╭──

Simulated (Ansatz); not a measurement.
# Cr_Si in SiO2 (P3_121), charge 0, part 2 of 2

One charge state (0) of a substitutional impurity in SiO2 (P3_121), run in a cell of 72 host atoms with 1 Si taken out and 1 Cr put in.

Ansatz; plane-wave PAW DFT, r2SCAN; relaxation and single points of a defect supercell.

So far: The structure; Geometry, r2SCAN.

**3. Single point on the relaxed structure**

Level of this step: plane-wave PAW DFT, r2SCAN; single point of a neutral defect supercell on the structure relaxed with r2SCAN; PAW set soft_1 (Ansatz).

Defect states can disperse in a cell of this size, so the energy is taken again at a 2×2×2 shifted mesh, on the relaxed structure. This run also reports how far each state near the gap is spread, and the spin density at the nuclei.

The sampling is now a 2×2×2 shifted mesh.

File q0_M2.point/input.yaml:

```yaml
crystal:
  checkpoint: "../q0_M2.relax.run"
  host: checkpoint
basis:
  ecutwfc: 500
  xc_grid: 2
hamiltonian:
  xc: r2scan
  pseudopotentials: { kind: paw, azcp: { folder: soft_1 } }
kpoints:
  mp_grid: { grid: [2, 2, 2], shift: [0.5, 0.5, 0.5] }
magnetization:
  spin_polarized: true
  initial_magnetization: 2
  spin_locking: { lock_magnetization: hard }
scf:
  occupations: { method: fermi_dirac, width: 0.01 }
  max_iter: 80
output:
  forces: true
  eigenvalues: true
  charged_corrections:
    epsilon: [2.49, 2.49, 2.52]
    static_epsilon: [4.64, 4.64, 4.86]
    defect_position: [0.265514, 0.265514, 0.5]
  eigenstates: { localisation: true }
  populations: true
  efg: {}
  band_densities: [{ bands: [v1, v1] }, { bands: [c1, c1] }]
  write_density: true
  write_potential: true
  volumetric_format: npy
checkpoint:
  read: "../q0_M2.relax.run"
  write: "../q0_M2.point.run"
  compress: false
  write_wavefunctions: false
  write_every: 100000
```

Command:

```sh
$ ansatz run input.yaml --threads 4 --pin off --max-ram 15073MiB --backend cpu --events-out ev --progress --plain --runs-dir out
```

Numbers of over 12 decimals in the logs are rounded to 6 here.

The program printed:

╰──

> [WORK TASK] For this exercise, please output exactly the lines above starting at the line with "# Cr_Si in SiO2" and ending at the line with "the relaxed structure**", ends included.

> [TASK SOLUTION]
# Cr_Si in SiO2 (P3_121), charge 0, part 2 of 2

One charge state (0) of a substitutional impurity in SiO2 (P3_121), run in a cell of 72 host atoms with 1 Si taken out and 1 Cr put in.

Ansatz; plane-wave PAW DFT, r2SCAN; relaxation and single points of a defect supercell.

So far: The structure; Geometry, r2SCAN.

**3. Single point on the relaxed structure**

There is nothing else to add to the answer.